• [DATA EXCERPTS]:
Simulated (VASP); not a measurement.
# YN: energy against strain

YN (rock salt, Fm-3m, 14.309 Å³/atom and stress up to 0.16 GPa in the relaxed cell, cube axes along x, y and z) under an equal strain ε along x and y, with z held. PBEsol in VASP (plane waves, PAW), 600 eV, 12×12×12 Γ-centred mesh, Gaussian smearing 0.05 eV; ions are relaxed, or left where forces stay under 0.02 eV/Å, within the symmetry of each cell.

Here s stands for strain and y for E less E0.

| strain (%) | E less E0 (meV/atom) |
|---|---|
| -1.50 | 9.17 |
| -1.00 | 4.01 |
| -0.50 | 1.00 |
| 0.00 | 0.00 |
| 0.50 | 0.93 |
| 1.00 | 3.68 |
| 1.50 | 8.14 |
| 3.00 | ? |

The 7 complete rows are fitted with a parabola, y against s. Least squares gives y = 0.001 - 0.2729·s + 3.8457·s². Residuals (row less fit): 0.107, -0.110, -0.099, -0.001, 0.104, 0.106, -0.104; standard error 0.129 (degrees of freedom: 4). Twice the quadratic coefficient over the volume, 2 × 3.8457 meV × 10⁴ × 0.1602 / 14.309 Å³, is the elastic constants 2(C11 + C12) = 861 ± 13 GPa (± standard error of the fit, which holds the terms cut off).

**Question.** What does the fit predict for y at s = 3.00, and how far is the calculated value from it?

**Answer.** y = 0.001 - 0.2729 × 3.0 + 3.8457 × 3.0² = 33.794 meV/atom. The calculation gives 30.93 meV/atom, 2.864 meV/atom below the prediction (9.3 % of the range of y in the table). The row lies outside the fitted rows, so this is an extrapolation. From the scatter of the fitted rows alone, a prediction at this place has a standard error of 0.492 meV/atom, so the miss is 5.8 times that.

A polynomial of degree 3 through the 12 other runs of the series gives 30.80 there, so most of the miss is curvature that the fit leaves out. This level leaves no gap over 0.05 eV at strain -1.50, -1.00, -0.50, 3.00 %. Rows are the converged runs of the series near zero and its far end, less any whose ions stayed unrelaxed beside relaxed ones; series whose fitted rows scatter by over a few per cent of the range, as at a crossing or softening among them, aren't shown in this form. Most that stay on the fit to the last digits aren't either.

• [BRIEF]:
Looking at the records above, return exactly the lines from the line with "The 7 complete" to the line with "5.8 times that.", both ends included.

• [WRITTEN RESPONSE]:
The 7 complete rows are fitted with a parabola, y against s. Least squares gives y = 0.001 - 0.2729·s + 3.8457·s². Residuals (row less fit): 0.107, -0.110, -0.099, -0.001, 0.104, 0.106, -0.104; standard error 0.129 (degrees of freedom: 4). Twice the quadratic coefficient over the volume, 2 × 3.8457 meV × 10⁴ × 0.1602 / 14.309 Å³, is the elastic constants 2(C11 + C12) = 861 ± 13 GPa (± standard error of the fit, which holds the terms cut off).

**Question.** What does the fit predict for y at s = 3.00, and how far is the calculated value from it?

**Answer.** y = 0.001 - 0.2729 × 3.0 + 3.8457 × 3.0² = 33.794 meV/atom. The calculation gives 30.93 meV/atom, 2.864 meV/atom below the prediction (9.3 % of the range of y in the table). The row lies outside the fitted rows, so this is an extrapolation. From the scatter of the fitted rows alone, a prediction at this place has a standard error of 0.492 meV/atom, so the miss is 5.8 times that.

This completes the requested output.